┄┄┄┄┄┄┄┄┄┄

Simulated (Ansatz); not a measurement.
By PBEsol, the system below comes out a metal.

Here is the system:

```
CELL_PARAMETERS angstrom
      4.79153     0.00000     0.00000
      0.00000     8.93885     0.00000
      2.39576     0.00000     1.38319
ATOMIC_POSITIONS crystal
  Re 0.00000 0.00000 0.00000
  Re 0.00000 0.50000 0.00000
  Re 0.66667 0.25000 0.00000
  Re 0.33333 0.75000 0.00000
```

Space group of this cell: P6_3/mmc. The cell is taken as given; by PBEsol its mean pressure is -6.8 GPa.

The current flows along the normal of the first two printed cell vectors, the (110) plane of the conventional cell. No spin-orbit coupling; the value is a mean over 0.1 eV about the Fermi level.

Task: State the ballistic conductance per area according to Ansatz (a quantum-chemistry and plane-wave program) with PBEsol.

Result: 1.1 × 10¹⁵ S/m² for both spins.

┄┄┄┄┄┄┄┄┄┄

■ REQUIREMENT
Stop at the line containing "Task: State the". Please print exactly every line before it from the start of the records, plus that line itself, and nothing else.

■ TASK OUTPUT
Simulated (Ansatz); not a measurement.
By PBEsol, the system below comes out a metal.

Here is the system:

```
CELL_PARAMETERS angstrom
      4.79153     0.00000     0.00000
      0.00000     8.93885     0.00000
      2.39576     0.00000     1.38319
ATOMIC_POSITIONS crystal
  Re 0.00000 0.00000 0.00000
  Re 0.00000 0.50000 0.00000
  Re 0.66667 0.25000 0.00000
  Re 0.33333 0.75000 0.00000
```

Space group of this cell: P6_3/mmc. The cell is taken as given; by PBEsol its mean pressure is -6.8 GPa.

The current flows along the normal of the first two printed cell vectors, the (110) plane of the conventional cell. No spin-orbit coupling; the value is a mean over 0.1 eV about the Fermi level.

Task: State the ballistic conductance per area according to Ansatz (a quantum-chemistry and plane-wave program) with PBEsol.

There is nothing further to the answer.